**Data extract**
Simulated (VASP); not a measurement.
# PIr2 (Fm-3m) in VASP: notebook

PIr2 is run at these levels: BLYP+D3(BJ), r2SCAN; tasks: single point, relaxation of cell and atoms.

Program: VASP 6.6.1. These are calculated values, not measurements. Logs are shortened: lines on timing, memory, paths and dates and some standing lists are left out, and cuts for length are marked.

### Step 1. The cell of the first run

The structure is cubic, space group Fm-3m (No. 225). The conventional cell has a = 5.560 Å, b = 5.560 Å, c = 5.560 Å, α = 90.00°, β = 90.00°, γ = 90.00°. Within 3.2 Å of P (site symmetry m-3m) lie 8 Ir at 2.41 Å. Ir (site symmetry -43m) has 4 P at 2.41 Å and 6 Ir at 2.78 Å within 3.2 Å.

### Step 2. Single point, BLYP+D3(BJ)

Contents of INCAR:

**Work order**
From the line holding "The structure is" to the line holding "### Step 2. Single point, BLYP+D3(BJ)", inclusive, restate each line above exactly as written.

**Task solution**
The structure is cubic, space group Fm-3m (No. 225). The conventional cell has a = 5.560 Å, b = 5.560 Å, c = 5.560 Å, α = 90.00°, β = 90.00°, γ = 90.00°. Within 3.2 Å of P (site symmetry m-3m) lie 8 Ir at 2.41 Å. Ir (site symmetry -43m) has 4 P at 2.41 Å and 6 Ir at 2.78 Å within 3.2 Å.

### Step 2. Single point, BLYP+D3(BJ)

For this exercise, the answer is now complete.